● **Source information**
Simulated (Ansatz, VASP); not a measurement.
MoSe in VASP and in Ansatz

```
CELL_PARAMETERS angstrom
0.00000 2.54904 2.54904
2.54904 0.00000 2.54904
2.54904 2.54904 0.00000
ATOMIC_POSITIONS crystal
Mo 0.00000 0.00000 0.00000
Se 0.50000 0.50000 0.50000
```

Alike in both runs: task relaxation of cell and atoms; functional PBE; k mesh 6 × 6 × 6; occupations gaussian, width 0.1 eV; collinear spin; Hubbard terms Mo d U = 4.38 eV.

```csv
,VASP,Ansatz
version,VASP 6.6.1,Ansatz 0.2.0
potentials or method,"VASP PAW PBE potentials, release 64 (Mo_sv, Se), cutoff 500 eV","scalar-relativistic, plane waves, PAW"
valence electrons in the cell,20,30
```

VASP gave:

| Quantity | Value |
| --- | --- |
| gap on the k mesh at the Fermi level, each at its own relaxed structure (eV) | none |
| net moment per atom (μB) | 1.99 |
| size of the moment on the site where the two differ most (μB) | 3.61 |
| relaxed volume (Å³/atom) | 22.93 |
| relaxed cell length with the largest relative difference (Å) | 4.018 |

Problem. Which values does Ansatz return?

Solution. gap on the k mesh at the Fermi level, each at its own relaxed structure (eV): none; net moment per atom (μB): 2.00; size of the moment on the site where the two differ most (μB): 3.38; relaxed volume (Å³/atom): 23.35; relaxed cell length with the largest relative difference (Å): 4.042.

● **Requirement**
Going through the material above, reproduce every line exactly.

● **Answer space**
Simulated (Ansatz, VASP); not a measurement.
MoSe in VASP and in Ansatz

```
CELL_PARAMETERS angstrom
0.00000 2.54904 2.54904
2.54904 0.00000 2.54904
2.54904 2.54904 0.00000
ATOMIC_POSITIONS crystal
Mo 0.00000 0.00000 0.00000
Se 0.50000 0.50000 0.50000
```

Alike in both runs: task relaxation of cell and atoms; functional PBE; k mesh 6 × 6 × 6; occupations gaussian, width 0.1 eV; collinear spin; Hubbard terms Mo d U = 4.38 eV.

```csv
,VASP,Ansatz
version,VASP 6.6.1,Ansatz 0.2.0
potentials or method,"VASP PAW PBE potentials, release 64 (Mo_sv, Se), cutoff 500 eV","scalar-relativistic, plane waves, PAW"
valence electrons in the cell,20,30
```

VASP gave:

| Quantity | Value |
| --- | --- |
| gap on the k mesh at the Fermi level, each at its own relaxed structure (eV) | none |
| net moment per atom (μB) | 1.99 |
| size of the moment on the site where the two differ most (μB) | 3.61 |
| relaxed volume (Å³/atom) | 22.93 |
| relaxed cell length with the largest relative difference (Å) | 4.018 |

Problem. Which values does Ansatz return?

Solution. gap on the k mesh at the Fermi level, each at its own relaxed structure (eV): none; net moment per atom (μB): 2.00; size of the moment on the site where the two differ most (μB): 3.38; relaxed volume (Å³/atom): 23.35; relaxed cell length with the largest relative difference (Å): 4.042.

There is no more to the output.